SOURCE MATERIAL:
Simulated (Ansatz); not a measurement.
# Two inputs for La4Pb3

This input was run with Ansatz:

ACTIVITY:
Output each line of the data exactly as it stands above.

SOLUTION:
Simulated (Ansatz); not a measurement.
# Two inputs for La4Pb3

This input was run with Ansatz:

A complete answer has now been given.